ACTION ITEM » Look below for the line holding "# MgCr₂O₄: X-ray and neutron lines compared" and the line holding "MgCr₂O₄ in the". Repeat those two and everything between, exactly.

────────
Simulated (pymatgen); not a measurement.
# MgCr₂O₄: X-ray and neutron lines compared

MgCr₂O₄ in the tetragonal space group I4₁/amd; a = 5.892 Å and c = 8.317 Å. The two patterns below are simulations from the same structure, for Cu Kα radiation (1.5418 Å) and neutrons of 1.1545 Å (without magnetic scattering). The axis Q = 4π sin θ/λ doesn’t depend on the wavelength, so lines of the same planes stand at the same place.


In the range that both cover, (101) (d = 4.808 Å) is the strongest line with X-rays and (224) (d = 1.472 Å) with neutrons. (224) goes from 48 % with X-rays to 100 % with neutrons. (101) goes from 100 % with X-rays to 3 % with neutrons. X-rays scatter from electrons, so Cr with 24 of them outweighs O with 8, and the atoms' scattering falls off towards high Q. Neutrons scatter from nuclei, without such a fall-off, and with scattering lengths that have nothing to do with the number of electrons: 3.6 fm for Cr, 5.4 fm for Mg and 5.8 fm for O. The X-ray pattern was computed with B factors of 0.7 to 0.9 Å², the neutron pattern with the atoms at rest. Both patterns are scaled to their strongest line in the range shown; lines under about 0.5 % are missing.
────────

TASK RESPONSE »
# MgCr₂O₄: X-ray and neutron lines compared

MgCr₂O₄ in the tetragonal space group I4₁/amd; a = 5.892 Å and c = 8.317 Å. The two patterns below are simulations from the same structure, for Cu Kα radiation (1.5418 Å) and neutrons of 1.1545 Å (without magnetic scattering). The axis Q = 4π sin θ/λ doesn’t depend on the wavelength, so lines of the same planes stand at the same place.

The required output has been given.